Set out the listing word for word. End with the line that contains "A trial structure".

### Study material

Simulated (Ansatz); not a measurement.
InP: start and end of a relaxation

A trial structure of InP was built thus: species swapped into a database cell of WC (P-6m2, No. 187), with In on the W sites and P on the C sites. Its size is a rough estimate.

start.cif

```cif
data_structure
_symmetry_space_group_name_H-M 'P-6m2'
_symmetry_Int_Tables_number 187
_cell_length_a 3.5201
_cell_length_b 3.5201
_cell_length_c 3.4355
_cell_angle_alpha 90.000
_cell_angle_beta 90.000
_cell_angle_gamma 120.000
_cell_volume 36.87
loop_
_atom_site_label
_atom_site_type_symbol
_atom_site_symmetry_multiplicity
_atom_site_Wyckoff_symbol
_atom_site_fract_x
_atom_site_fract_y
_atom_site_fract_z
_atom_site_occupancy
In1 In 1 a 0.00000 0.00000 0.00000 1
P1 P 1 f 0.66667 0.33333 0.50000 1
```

######

● Exercise solution
Simulated (Ansatz); not a measurement.
InP: start and end of a relaxation

A trial structure of InP was built thus: species swapped into a database cell of WC (P-6m2, No. 187), with In on the W sites and P on the C sites. Its size is a rough estimate.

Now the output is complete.